__DATA RECORDS__
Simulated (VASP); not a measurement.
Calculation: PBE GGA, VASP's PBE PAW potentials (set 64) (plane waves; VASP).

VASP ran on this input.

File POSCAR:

__REQUIREMENT__
The full set of data above must come back exactly as written.

__ANSWER SPACE__
Simulated (VASP); not a measurement.
Calculation: PBE GGA, VASP's PBE PAW potentials (set 64) (plane waves; VASP).

VASP ran on this input.

File POSCAR:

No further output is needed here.